Record extracts:
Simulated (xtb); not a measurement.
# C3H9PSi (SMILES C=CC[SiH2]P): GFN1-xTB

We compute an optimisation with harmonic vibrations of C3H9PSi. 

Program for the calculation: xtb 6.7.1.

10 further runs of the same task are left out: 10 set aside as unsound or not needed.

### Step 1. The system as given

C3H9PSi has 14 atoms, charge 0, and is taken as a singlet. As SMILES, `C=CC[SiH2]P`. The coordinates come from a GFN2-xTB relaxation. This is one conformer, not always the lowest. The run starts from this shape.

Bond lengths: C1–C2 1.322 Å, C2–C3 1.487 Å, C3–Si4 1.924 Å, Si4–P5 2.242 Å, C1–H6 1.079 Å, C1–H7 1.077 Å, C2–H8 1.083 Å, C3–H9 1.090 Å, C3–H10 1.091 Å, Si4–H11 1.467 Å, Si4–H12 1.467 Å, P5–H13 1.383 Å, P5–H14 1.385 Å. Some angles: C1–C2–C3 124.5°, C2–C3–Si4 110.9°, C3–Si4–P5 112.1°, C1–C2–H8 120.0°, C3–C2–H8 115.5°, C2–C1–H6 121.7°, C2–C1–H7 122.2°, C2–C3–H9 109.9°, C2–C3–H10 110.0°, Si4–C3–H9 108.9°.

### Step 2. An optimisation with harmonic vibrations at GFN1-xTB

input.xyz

Exercise:
Please give back, exactly as it stands above, the stretch from the line with "C3H9PSi has 14" through the line with "### Step 2.", and no line outside it.

Task result:
C3H9PSi has 14 atoms, charge 0, and is taken as a singlet. As SMILES, `C=CC[SiH2]P`. The coordinates come from a GFN2-xTB relaxation. This is one conformer, not always the lowest. The run starts from this shape.

Bond lengths: C1–C2 1.322 Å, C2–C3 1.487 Å, C3–Si4 1.924 Å, Si4–P5 2.242 Å, C1–H6 1.079 Å, C1–H7 1.077 Å, C2–H8 1.083 Å, C3–H9 1.090 Å, C3–H10 1.091 Å, Si4–H11 1.467 Å, Si4–H12 1.467 Å, P5–H13 1.383 Å, P5–H14 1.385 Å. Some angles: C1–C2–C3 124.5°, C2–C3–Si4 110.9°, C3–Si4–P5 112.1°, C1–C2–H8 120.0°, C3–C2–H8 115.5°, C2–C1–H6 121.7°, C2–C1–H7 122.2°, C2–C3–H9 109.9°, C2–C3–H10 110.0°, Si4–C3–H9 108.9°.

### Step 2. An optimisation with harmonic vibrations at GFN1-xTB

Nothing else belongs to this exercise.